▸ **Task item**:
Print the entries below in their entirety, exactly as they are written.

[Opening Extracted information section]

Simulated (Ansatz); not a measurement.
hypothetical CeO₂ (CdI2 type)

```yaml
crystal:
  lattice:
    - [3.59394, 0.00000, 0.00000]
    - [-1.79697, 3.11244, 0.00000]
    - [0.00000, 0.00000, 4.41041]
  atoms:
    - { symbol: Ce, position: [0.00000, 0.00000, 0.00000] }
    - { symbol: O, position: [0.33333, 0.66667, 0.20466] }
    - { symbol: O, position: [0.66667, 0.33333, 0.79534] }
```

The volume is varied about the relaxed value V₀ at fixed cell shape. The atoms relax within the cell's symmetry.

[Closing Extracted information section]

▸ **Answer section**:
Simulated (Ansatz); not a measurement.
hypothetical CeO₂ (CdI2 type)

```yaml
crystal:
  lattice:
    - [3.59394, 0.00000, 0.00000]
    - [-1.79697, 3.11244, 0.00000]
    - [0.00000, 0.00000, 4.41041]
  atoms:
    - { symbol: Ce, position: [0.00000, 0.00000, 0.00000] }
    - { symbol: O, position: [0.33333, 0.66667, 0.20466] }
    - { symbol: O, position: [0.66667, 0.33333, 0.79534] }
```

The volume is varied about the relaxed value V₀ at fixed cell shape. The atoms relax within the cell's symmetry.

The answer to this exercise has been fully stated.